## WORK ORDER
Reproduce the listing verbatim.

## DATA EXTRACT
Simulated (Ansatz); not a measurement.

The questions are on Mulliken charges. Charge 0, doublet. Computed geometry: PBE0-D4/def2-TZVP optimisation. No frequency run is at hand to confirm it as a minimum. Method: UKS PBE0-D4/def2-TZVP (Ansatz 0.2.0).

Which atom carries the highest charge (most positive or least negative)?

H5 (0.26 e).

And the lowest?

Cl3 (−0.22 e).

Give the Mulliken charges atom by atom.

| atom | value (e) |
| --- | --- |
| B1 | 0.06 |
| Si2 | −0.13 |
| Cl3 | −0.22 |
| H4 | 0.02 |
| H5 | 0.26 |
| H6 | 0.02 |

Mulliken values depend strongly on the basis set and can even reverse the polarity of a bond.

## ANSWER BOX
Simulated (Ansatz); not a measurement.

The questions are on Mulliken charges. Charge 0, doublet. Computed geometry: PBE0-D4/def2-TZVP optimisation. No frequency run is at hand to confirm it as a minimum. Method: UKS PBE0-D4/def2-TZVP (Ansatz 0.2.0).

Which atom carries the highest charge (most positive or least negative)?

H5 (0.26 e).

And the lowest?

Cl3 (−0.22 e).

Give the Mulliken charges atom by atom.

| atom | value (e) |
| --- | --- |
| B1 | 0.06 |
| Si2 | −0.13 |
| Cl3 | −0.22 |
| H4 | 0.02 |
| H5 | 0.26 |
| H6 | 0.02 |

Mulliken values depend strongly on the basis set and can even reverse the polarity of a bond.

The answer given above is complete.